#### DATA
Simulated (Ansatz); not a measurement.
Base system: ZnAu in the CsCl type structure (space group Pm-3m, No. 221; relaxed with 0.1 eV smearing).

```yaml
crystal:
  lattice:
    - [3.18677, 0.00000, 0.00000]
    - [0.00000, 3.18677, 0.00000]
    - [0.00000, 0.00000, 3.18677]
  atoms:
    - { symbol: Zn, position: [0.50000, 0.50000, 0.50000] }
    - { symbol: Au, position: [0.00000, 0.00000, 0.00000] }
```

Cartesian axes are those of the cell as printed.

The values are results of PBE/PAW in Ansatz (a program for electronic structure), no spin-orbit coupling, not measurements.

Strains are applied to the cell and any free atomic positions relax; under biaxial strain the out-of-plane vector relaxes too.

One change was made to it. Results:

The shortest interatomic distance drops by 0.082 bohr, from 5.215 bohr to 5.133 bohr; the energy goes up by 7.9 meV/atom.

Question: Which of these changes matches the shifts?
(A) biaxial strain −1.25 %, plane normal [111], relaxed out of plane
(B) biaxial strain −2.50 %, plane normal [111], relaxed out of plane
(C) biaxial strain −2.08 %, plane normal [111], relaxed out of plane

#### ACTIVITY
The answer must hold only the lines from the first line of the data through the line bearing "The values are", returned exactly.

#### WORKED SOLUTION
Simulated (Ansatz); not a measurement.
Base system: ZnAu in the CsCl type structure (space group Pm-3m, No. 221; relaxed with 0.1 eV smearing).

```yaml
crystal:
  lattice:
    - [3.18677, 0.00000, 0.00000]
    - [0.00000, 3.18677, 0.00000]
    - [0.00000, 0.00000, 3.18677]
  atoms:
    - { symbol: Zn, position: [0.50000, 0.50000, 0.50000] }
    - { symbol: Au, position: [0.00000, 0.00000, 0.00000] }
```

Cartesian axes are those of the cell as printed.

The values are results of PBE/PAW in Ansatz (a program for electronic structure), no spin-orbit coupling, not measurements.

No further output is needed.